→ Brief:
Output the data below exactly, down to the last character.

→ Provided data:
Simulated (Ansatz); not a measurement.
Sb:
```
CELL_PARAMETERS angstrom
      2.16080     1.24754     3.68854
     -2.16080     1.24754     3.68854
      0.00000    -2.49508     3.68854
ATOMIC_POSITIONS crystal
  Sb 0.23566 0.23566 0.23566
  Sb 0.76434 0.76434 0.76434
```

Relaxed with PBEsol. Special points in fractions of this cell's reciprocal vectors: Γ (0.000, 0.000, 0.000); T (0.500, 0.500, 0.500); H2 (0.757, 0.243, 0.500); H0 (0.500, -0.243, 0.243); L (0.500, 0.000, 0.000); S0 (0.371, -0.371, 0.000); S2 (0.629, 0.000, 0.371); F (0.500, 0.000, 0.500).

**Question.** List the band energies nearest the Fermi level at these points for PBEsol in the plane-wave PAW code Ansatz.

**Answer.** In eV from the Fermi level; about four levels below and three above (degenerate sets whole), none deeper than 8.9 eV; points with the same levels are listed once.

→ Solution:
Simulated (Ansatz); not a measurement.
Sb:
```
CELL_PARAMETERS angstrom
      2.16080     1.24754     3.68854
     -2.16080     1.24754     3.68854
      0.00000    -2.49508     3.68854
ATOMIC_POSITIONS crystal
  Sb 0.23566 0.23566 0.23566
  Sb 0.76434 0.76434 0.76434
```

Relaxed with PBEsol. Special points in fractions of this cell's reciprocal vectors: Γ (0.000, 0.000, 0.000); T (0.500, 0.500, 0.500); H2 (0.757, 0.243, 0.500); H0 (0.500, -0.243, 0.243); L (0.500, 0.000, 0.000); S0 (0.371, -0.371, 0.000); S2 (0.629, 0.000, 0.371); F (0.500, 0.000, 0.500).

**Question.** List the band energies nearest the Fermi level at these points for PBEsol in the plane-wave PAW code Ansatz.

**Answer.** In eV from the Fermi level; about four levels below and three above (degenerate sets whole), none deeper than 8.9 eV; points with the same levels are listed once.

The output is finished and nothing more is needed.